Top of Dataset extract

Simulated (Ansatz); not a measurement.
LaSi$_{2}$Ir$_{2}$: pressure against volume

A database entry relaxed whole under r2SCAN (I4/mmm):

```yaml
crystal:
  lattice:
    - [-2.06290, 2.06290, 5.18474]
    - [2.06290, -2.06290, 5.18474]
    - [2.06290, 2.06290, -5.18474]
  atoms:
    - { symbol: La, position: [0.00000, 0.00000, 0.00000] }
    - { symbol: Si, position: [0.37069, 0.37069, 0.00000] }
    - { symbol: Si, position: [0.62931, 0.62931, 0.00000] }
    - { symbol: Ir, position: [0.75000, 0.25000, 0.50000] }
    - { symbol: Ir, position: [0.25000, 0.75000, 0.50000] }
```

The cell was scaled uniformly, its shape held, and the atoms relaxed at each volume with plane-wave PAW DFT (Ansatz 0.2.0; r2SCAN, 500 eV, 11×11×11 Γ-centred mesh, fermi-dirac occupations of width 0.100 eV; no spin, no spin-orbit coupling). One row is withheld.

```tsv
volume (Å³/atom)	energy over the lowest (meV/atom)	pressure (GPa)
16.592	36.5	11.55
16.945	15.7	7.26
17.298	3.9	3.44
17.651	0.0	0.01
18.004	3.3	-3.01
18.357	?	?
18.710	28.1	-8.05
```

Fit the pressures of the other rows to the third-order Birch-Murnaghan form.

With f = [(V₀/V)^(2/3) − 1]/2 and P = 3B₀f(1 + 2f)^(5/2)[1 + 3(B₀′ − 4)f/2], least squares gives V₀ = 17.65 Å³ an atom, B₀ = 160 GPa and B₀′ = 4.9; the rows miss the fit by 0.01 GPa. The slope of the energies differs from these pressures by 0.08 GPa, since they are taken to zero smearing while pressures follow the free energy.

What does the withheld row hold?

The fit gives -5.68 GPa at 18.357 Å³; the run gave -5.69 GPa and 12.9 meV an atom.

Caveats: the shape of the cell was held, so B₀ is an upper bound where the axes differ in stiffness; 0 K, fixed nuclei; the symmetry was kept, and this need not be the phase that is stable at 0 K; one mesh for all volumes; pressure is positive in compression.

Bottom of Dataset extract

**Action item:**
With the first line of the records as the start and the line holding "The fit gives" as the end, please copy exactly those lines and no others.

**Written response:**
Simulated (Ansatz); not a measurement.
LaSi$_{2}$Ir$_{2}$: pressure against volume

A database entry relaxed whole under r2SCAN (I4/mmm):

```yaml
crystal:
  lattice:
    - [-2.06290, 2.06290, 5.18474]
    - [2.06290, -2.06290, 5.18474]
    - [2.06290, 2.06290, -5.18474]
  atoms:
    - { symbol: La, position: [0.00000, 0.00000, 0.00000] }
    - { symbol: Si, position: [0.37069, 0.37069, 0.00000] }
    - { symbol: Si, position: [0.62931, 0.62931, 0.00000] }
    - { symbol: Ir, position: [0.75000, 0.25000, 0.50000] }
    - { symbol: Ir, position: [0.25000, 0.75000, 0.50000] }
```

The cell was scaled uniformly, its shape held, and the atoms relaxed at each volume with plane-wave PAW DFT (Ansatz 0.2.0; r2SCAN, 500 eV, 11×11×11 Γ-centred mesh, fermi-dirac occupations of width 0.100 eV; no spin, no spin-orbit coupling). One row is withheld.

```tsv
volume (Å³/atom)	energy over the lowest (meV/atom)	pressure (GPa)
16.592	36.5	11.55
16.945	15.7	7.26
17.298	3.9	3.44
17.651	0.0	0.01
18.004	3.3	-3.01
18.357	?	?
18.710	28.1	-8.05
```

Fit the pressures of the other rows to the third-order Birch-Murnaghan form.

With f = [(V₀/V)^(2/3) − 1]/2 and P = 3B₀f(1 + 2f)^(5/2)[1 + 3(B₀′ − 4)f/2], least squares gives V₀ = 17.65 Å³ an atom, B₀ = 160 GPa and B₀′ = 4.9; the rows miss the fit by 0.01 GPa. The slope of the energies differs from these pressures by 0.08 GPa, since they are taken to zero smearing while pressures follow the free energy.

What does the withheld row hold?

The fit gives -5.68 GPa at 18.357 Å³; the run gave -5.69 GPa and 12.9 meV an atom.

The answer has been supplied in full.